# Brief
Among the lines below, a stretch begins at the one with "Geometry of the" and ends at the one with "The geometry at". Repeat that stretch exactly, ends included.

........

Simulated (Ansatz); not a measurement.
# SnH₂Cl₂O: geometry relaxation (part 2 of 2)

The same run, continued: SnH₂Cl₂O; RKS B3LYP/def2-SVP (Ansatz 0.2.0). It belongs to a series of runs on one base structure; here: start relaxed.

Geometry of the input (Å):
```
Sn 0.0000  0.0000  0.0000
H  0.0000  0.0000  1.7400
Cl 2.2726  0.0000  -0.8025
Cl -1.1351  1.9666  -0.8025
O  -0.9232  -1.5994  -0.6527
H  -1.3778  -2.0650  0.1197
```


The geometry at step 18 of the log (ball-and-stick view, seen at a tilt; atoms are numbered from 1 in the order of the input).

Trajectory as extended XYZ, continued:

........

# Exercise result
Geometry of the input (Å):
```
Sn 0.0000  0.0000  0.0000
H  0.0000  0.0000  1.7400
Cl 2.2726  0.0000  -0.8025
Cl -1.1351  1.9666  -0.8025
O  -0.9232  -1.5994  -0.6527
H  -1.3778  -2.0650  0.1197
```


The geometry at step 18 of the log (ball-and-stick view, seen at a tilt; atoms are numbered from 1 in the order of the input).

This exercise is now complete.